● ● ● ●

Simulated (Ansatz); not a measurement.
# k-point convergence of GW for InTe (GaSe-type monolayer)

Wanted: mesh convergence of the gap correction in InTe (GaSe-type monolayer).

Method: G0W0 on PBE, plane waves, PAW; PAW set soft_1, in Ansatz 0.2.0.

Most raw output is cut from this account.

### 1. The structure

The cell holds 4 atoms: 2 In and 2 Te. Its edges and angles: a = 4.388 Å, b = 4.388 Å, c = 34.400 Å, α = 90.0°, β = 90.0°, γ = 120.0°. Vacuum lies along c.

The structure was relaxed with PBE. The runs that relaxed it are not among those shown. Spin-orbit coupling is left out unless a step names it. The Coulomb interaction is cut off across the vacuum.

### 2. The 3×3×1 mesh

● ● ● ●

Please output the full listing one more time, exactly.

→ Result
Simulated (Ansatz); not a measurement.
# k-point convergence of GW for InTe (GaSe-type monolayer)

Wanted: mesh convergence of the gap correction in InTe (GaSe-type monolayer).

Method: G0W0 on PBE, plane waves, PAW; PAW set soft_1, in Ansatz 0.2.0.

Most raw output is cut from this account.

### 1. The structure

The cell holds 4 atoms: 2 In and 2 Te. Its edges and angles: a = 4.388 Å, b = 4.388 Å, c = 34.400 Å, α = 90.0°, β = 90.0°, γ = 120.0°. Vacuum lies along c.

The structure was relaxed with PBE. The runs that relaxed it are not among those shown. Spin-orbit coupling is left out unless a step names it. The Coulomb interaction is cut off across the vacuum.

### 2. The 3×3×1 mesh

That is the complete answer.